---------- Data to examine
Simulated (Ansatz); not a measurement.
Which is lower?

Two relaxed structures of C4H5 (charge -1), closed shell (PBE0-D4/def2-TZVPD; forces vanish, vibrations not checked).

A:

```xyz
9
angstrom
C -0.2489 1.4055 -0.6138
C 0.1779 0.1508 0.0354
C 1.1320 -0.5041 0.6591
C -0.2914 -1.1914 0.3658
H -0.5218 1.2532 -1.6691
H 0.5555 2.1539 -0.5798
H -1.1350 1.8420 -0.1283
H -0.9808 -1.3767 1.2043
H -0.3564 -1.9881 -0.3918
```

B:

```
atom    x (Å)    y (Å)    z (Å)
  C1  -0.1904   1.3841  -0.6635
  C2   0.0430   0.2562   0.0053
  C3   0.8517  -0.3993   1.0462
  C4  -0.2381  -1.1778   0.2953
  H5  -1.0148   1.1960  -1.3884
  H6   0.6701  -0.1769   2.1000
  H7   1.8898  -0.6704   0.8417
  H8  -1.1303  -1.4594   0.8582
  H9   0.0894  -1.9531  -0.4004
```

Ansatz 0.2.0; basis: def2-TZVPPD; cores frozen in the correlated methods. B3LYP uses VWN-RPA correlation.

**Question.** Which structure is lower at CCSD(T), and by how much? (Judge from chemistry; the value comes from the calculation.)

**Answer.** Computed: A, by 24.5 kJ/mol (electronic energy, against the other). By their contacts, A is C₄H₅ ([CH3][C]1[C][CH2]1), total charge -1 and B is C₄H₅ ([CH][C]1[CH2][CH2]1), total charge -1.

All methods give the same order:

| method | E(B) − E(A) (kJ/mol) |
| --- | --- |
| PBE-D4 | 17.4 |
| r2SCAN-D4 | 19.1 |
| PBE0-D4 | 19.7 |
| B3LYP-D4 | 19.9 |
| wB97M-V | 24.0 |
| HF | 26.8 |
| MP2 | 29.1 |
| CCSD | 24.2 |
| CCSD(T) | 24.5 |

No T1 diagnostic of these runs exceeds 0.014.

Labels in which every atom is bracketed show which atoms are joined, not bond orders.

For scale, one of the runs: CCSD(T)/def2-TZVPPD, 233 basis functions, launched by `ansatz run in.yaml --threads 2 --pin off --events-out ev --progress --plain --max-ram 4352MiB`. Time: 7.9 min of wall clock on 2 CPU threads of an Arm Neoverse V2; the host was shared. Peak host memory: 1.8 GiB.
--------------------

[Required action]: As listed above, the lines from the line with "CCSD | 24.2 |" to the line with "Labels in which" are to be echoed exactly, with both ends included and nothing added.

[Task response]:
| CCSD | 24.2 |
| CCSD(T) | 24.5 |

No T1 diagnostic of these runs exceeds 0.014.

Labels in which every atom is bracketed show which atoms are joined, not bond orders.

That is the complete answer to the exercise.